**WORK ORDER:**
Below are entries; print them exactly from the first line through the one containing "A least-squares line".

**DATA SECTION:**
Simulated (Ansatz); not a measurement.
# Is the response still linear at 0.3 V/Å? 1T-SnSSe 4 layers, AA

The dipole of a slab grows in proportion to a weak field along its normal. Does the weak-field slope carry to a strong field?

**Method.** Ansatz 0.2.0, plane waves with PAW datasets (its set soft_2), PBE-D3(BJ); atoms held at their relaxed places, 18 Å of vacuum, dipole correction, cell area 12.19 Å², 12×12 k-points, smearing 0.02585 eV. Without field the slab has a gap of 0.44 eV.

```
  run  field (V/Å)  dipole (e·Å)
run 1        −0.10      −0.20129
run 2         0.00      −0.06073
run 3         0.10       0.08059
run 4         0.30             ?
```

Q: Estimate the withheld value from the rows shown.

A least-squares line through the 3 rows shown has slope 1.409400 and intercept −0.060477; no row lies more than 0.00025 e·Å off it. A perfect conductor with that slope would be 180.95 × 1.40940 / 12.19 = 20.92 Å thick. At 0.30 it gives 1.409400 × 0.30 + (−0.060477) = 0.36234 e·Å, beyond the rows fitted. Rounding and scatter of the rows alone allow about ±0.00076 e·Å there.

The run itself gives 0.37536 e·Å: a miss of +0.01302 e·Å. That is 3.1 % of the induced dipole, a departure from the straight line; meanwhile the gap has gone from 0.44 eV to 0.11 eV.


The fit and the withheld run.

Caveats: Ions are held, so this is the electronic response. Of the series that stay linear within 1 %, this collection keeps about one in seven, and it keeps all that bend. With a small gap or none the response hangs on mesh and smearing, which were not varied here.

**ANSWER BOX:**
Simulated (Ansatz); not a measurement.
# Is the response still linear at 0.3 V/Å? 1T-SnSSe 4 layers, AA

The dipole of a slab grows in proportion to a weak field along its normal. Does the weak-field slope carry to a strong field?

**Method.** Ansatz 0.2.0, plane waves with PAW datasets (its set soft_2), PBE-D3(BJ); atoms held at their relaxed places, 18 Å of vacuum, dipole correction, cell area 12.19 Å², 12×12 k-points, smearing 0.02585 eV. Without field the slab has a gap of 0.44 eV.

```
  run  field (V/Å)  dipole (e·Å)
run 1        −0.10      −0.20129
run 2         0.00      −0.06073
run 3         0.10       0.08059
run 4         0.30             ?
```

Q: Estimate the withheld value from the rows shown.

A least-squares line through the 3 rows shown has slope 1.409400 and intercept −0.060477; no row lies more than 0.00025 e·Å off it. A perfect conductor with that slope would be 180.95 × 1.40940 / 12.19 = 20.92 Å thick. At 0.30 it gives 1.409400 × 0.30 + (−0.060477) = 0.36234 e·Å, beyond the rows fitted. Rounding and scatter of the rows alone allow about ±0.00076 e·Å there.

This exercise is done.